--------------------

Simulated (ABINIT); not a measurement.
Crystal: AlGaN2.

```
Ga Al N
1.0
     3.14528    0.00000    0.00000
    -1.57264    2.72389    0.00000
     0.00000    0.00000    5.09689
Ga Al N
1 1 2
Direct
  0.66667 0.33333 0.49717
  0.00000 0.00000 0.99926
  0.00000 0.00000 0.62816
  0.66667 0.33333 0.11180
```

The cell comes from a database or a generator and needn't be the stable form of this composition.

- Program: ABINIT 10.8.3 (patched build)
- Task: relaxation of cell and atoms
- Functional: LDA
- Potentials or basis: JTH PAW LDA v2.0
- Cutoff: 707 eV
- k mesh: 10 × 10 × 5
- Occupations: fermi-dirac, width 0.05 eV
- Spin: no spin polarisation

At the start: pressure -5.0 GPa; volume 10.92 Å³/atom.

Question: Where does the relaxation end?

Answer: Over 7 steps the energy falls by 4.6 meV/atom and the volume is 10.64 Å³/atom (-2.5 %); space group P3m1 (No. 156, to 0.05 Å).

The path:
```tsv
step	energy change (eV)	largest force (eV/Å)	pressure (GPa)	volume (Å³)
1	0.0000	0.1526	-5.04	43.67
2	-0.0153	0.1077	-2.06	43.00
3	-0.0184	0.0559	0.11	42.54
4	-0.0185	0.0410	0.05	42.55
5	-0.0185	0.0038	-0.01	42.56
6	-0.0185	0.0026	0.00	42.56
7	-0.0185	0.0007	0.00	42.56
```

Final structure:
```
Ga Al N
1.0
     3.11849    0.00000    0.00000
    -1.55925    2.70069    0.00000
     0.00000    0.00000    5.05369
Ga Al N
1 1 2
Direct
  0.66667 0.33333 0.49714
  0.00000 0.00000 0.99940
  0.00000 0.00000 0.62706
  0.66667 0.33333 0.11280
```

--------------------

Starting at the top of the listing above, repeat every line exactly until the line that contains "The cell comes" has been repeated too.

Simulated (ABINIT); not a measurement.
Crystal: AlGaN2.

```
Ga Al N
1.0
     3.14528    0.00000    0.00000
    -1.57264    2.72389    0.00000
     0.00000    0.00000    5.09689
Ga Al N
1 1 2
Direct
  0.66667 0.33333 0.49717
  0.00000 0.00000 0.99926
  0.00000 0.00000 0.62816
  0.66667 0.33333 0.11180
```

The cell comes from a database or a generator and needn't be the stable form of this composition.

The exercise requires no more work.